Source material:
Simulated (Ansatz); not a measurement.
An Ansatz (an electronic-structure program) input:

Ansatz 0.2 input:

Work request:
Starting at the first line of the data above, please restate word for word every line up to and including the one that holds "An Ansatz (an", and add nothing else.

Task output:
Simulated (Ansatz); not a measurement.
An Ansatz (an electronic-structure program) input:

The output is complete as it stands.